WORK INSTRUCTION: Could you retype every line of the data underneath without altering anything?

PROVIDED RECORDS:
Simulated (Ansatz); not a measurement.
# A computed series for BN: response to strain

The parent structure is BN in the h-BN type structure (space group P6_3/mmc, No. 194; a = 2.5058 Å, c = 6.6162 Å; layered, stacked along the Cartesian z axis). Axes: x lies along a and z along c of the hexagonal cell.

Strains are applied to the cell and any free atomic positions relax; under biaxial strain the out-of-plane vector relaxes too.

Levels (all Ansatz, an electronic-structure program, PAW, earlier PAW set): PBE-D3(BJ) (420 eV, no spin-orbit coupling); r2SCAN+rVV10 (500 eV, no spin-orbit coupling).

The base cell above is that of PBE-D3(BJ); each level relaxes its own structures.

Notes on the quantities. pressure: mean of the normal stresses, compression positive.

WRITTEN RESPONSE:
Simulated (Ansatz); not a measurement.
# A computed series for BN: response to strain

The parent structure is BN in the h-BN type structure (space group P6_3/mmc, No. 194; a = 2.5058 Å, c = 6.6162 Å; layered, stacked along the Cartesian z axis). Axes: x lies along a and z along c of the hexagonal cell.

Strains are applied to the cell and any free atomic positions relax; under biaxial strain the out-of-plane vector relaxes too.

Levels (all Ansatz, an electronic-structure program, PAW, earlier PAW set): PBE-D3(BJ) (420 eV, no spin-orbit coupling); r2SCAN+rVV10 (500 eV, no spin-orbit coupling).

The base cell above is that of PBE-D3(BJ); each level relaxes its own structures.

Notes on the quantities. pressure: mean of the normal stresses, compression positive.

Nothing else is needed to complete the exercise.